Would you print the whole listing again, exactly?

☆ ☆ ☆ ☆ ☆ ☆ ☆

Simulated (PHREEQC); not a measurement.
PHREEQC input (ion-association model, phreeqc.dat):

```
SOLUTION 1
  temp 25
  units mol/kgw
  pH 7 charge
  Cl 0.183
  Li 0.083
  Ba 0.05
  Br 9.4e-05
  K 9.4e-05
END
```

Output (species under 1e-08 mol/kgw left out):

☆ ☆ ☆ ☆ ☆ ☆ ☆

Task output.
Simulated (PHREEQC); not a measurement.
PHREEQC input (ion-association model, phreeqc.dat):

```
SOLUTION 1
  temp 25
  units mol/kgw
  pH 7 charge
  Cl 0.183
  Li 0.083
  Ba 0.05
  Br 9.4e-05
  K 9.4e-05
END
```

Output (species under 1e-08 mol/kgw left out):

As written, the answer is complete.